Reproduce, without any change, the span of lines from the opening of the records below to the line containing "0.3241 | 0.5000 |", inclusive.

**Extracted information:**
★ ★ ★ ★ ★ ★ ★

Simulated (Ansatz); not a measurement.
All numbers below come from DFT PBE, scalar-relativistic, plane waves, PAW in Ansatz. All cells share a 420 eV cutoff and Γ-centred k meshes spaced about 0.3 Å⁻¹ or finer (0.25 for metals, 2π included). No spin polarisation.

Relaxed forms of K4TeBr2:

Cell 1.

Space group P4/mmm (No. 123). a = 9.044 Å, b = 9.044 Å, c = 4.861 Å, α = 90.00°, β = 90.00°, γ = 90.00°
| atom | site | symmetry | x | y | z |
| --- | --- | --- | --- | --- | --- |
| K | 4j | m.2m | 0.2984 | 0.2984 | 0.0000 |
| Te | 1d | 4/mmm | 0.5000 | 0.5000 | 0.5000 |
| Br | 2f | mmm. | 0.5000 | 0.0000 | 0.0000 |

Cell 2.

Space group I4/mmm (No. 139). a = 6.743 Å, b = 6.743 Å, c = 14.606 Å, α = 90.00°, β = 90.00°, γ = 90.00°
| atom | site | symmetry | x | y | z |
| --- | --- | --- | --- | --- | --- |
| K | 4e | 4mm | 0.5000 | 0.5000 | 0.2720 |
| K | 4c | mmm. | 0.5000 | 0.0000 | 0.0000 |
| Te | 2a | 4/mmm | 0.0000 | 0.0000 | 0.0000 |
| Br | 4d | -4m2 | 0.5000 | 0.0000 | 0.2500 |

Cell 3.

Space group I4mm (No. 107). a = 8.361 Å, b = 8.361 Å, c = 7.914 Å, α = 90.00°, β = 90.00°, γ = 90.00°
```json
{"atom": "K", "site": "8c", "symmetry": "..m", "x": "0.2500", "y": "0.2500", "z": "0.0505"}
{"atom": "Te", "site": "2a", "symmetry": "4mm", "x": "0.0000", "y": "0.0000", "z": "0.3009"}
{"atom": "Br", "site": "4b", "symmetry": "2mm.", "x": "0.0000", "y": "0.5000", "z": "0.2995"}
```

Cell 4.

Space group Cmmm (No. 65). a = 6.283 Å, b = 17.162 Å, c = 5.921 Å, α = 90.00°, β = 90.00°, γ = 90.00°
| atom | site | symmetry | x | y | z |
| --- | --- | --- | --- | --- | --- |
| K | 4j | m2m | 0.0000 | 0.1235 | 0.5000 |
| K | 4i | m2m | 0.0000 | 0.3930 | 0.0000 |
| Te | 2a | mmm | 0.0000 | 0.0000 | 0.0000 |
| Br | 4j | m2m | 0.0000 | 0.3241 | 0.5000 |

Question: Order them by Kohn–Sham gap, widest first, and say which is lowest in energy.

★ ★ ★ ★ ★ ★ ★

**Written response:**
Simulated (Ansatz); not a measurement.
All numbers below come from DFT PBE, scalar-relativistic, plane waves, PAW in Ansatz. All cells share a 420 eV cutoff and Γ-centred k meshes spaced about 0.3 Å⁻¹ or finer (0.25 for metals, 2π included). No spin polarisation.

Relaxed forms of K4TeBr2:

Cell 1.

Space group P4/mmm (No. 123). a = 9.044 Å, b = 9.044 Å, c = 4.861 Å, α = 90.00°, β = 90.00°, γ = 90.00°
| atom | site | symmetry | x | y | z |
| --- | --- | --- | --- | --- | --- |
| K | 4j | m.2m | 0.2984 | 0.2984 | 0.0000 |
| Te | 1d | 4/mmm | 0.5000 | 0.5000 | 0.5000 |
| Br | 2f | mmm. | 0.5000 | 0.0000 | 0.0000 |

Cell 2.

Space group I4/mmm (No. 139). a = 6.743 Å, b = 6.743 Å, c = 14.606 Å, α = 90.00°, β = 90.00°, γ = 90.00°
| atom | site | symmetry | x | y | z |
| --- | --- | --- | --- | --- | --- |
| K | 4e | 4mm | 0.5000 | 0.5000 | 0.2720 |
| K | 4c | mmm. | 0.5000 | 0.0000 | 0.0000 |
| Te | 2a | 4/mmm | 0.0000 | 0.0000 | 0.0000 |
| Br | 4d | -4m2 | 0.5000 | 0.0000 | 0.2500 |

Cell 3.

Space group I4mm (No. 107). a = 8.361 Å, b = 8.361 Å, c = 7.914 Å, α = 90.00°, β = 90.00°, γ = 90.00°
```json
{"atom": "K", "site": "8c", "symmetry": "..m", "x": "0.2500", "y": "0.2500", "z": "0.0505"}
{"atom": "Te", "site": "2a", "symmetry": "4mm", "x": "0.0000", "y": "0.0000", "z": "0.3009"}
{"atom": "Br", "site": "4b", "symmetry": "2mm.", "x": "0.0000", "y": "0.5000", "z": "0.2995"}
```

Cell 4.

Space group Cmmm (No. 65). a = 6.283 Å, b = 17.162 Å, c = 5.921 Å, α = 90.00°, β = 90.00°, γ = 90.00°
| atom | site | symmetry | x | y | z |
| --- | --- | --- | --- | --- | --- |
| K | 4j | m2m | 0.0000 | 0.1235 | 0.5000 |
| K | 4i | m2m | 0.0000 | 0.3930 | 0.0000 |
| Te | 2a | mmm | 0.0000 | 0.0000 | 0.0000 |
| Br | 4j | m2m | 0.0000 | 0.3241 | 0.5000 |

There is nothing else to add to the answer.